▸ Activity:
Every line in the listing below from the one with "# 1T-HgBr₂ monolayer" through the one with "1T-HgBr₂ monolayer; a" is to be reproduced exactly, both ends included; leave out the rest.

▸ Data:
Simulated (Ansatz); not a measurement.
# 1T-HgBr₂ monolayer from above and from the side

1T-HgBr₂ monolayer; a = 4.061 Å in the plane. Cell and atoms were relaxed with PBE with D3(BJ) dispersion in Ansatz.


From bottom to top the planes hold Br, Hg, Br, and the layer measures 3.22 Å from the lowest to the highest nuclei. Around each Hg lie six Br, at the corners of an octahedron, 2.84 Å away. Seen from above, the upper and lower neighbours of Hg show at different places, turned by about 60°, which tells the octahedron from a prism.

▸ Worked solution:
# 1T-HgBr₂ monolayer from above and from the side

1T-HgBr₂ monolayer; a = 4.061 Å in the plane. Cell and atoms were relaxed with PBE with D3(BJ) dispersion in Ansatz.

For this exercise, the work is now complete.